▸ WORK INSTRUCTION: The whole listing must be printed again without any alteration.

☆ ☆ ☆ ☆ ☆

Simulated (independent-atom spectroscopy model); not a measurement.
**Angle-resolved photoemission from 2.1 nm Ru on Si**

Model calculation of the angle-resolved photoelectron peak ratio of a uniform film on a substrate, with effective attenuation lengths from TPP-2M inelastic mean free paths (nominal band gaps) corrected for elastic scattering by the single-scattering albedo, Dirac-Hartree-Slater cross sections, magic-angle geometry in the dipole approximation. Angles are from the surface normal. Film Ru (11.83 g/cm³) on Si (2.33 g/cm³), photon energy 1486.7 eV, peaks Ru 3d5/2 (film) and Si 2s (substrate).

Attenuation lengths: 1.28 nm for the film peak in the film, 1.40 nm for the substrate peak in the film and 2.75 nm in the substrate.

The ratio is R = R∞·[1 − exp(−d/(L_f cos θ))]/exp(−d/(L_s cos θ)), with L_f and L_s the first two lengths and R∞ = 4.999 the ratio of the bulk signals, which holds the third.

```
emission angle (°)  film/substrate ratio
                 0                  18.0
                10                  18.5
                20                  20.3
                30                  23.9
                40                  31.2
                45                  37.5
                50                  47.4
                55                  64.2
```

☆ ☆ ☆ ☆ ☆

▸ ANSWER SECTION:
Simulated (independent-atom spectroscopy model); not a measurement.
**Angle-resolved photoemission from 2.1 nm Ru on Si**

Model calculation of the angle-resolved photoelectron peak ratio of a uniform film on a substrate, with effective attenuation lengths from TPP-2M inelastic mean free paths (nominal band gaps) corrected for elastic scattering by the single-scattering albedo, Dirac-Hartree-Slater cross sections, magic-angle geometry in the dipole approximation. Angles are from the surface normal. Film Ru (11.83 g/cm³) on Si (2.33 g/cm³), photon energy 1486.7 eV, peaks Ru 3d5/2 (film) and Si 2s (substrate).

Attenuation lengths: 1.28 nm for the film peak in the film, 1.40 nm for the substrate peak in the film and 2.75 nm in the substrate.

The ratio is R = R∞·[1 − exp(−d/(L_f cos θ))]/exp(−d/(L_s cos θ)), with L_f and L_s the first two lengths and R∞ = 4.999 the ratio of the bulk signals, which holds the third.

```
emission angle (°)  film/substrate ratio
                 0                  18.0
                10                  18.5
                20                  20.3
                30                  23.9
                40                  31.2
                45                  37.5
                50                  47.4
                55                  64.2
```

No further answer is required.